ACTIVITY:
Write out again, exactly, the lines below starting at the one with "Molar mass 66.56" and ending at the one with "Task: By hand: the entropy, in J/(mol·K).".

INFORMATION SHOWN:
§
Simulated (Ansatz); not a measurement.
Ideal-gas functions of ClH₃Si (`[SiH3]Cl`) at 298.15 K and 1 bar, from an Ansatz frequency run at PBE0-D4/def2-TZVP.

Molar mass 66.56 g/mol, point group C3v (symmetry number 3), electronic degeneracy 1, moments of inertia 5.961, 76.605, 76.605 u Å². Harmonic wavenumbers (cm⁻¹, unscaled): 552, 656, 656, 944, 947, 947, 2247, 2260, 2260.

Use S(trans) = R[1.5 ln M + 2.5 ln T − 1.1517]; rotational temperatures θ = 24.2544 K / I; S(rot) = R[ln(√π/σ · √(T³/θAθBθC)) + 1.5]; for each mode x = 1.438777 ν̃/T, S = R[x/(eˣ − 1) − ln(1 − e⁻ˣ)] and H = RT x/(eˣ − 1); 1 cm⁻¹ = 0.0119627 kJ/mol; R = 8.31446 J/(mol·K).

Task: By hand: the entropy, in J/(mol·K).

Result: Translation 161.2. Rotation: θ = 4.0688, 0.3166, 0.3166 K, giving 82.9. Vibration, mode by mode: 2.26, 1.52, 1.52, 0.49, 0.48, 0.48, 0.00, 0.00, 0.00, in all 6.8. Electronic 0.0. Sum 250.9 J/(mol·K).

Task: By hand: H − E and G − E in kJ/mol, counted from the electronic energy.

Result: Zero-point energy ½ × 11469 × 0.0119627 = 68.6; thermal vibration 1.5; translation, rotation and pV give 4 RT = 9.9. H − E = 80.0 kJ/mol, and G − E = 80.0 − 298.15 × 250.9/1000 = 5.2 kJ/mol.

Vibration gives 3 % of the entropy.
§

ANSWER BOX:
Molar mass 66.56 g/mol, point group C3v (symmetry number 3), electronic degeneracy 1, moments of inertia 5.961, 76.605, 76.605 u Å². Harmonic wavenumbers (cm⁻¹, unscaled): 552, 656, 656, 944, 947, 947, 2247, 2260, 2260.

Use S(trans) = R[1.5 ln M + 2.5 ln T − 1.1517]; rotational temperatures θ = 24.2544 K / I; S(rot) = R[ln(√π/σ · √(T³/θAθBθC)) + 1.5]; for each mode x = 1.438777 ν̃/T, S = R[x/(eˣ − 1) − ln(1 − e⁻ˣ)] and H = RT x/(eˣ − 1); 1 cm⁻¹ = 0.0119627 kJ/mol; R = 8.31446 J/(mol·K).

Task: By hand: the entropy, in J/(mol·K).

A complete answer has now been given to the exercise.